Entries provided START

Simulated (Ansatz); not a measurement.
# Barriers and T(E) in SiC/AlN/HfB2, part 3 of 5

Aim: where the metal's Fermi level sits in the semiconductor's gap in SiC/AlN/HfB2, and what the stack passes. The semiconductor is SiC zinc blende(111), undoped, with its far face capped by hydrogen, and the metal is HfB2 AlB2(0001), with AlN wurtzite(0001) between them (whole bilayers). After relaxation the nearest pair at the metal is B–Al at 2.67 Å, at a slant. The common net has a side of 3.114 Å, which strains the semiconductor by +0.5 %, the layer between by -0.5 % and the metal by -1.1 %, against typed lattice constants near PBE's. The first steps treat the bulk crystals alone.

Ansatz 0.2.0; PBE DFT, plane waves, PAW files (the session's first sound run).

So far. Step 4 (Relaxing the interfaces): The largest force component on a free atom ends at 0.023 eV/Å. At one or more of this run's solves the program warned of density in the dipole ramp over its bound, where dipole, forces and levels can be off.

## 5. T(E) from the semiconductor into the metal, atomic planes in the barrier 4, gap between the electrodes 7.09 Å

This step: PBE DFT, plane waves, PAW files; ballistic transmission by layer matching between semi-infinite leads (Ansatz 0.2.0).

Entries provided END

**Exercise**
Using the data above, extract exactly the lines from the one that holds "Ansatz 0.2.0; PBE" to the one that holds "## 5. T(E) from", both ends included, and no others.

**Task response**
Ansatz 0.2.0; PBE DFT, plane waves, PAW files (the session's first sound run).

So far. Step 4 (Relaxing the interfaces): The largest force component on a free atom ends at 0.023 eV/Å. At one or more of this run's solves the program warned of density in the dipole ramp over its bound, where dipole, forces and levels can be off.

## 5. T(E) from the semiconductor into the metal, atomic planes in the barrier 4, gap between the electrodes 7.09 Å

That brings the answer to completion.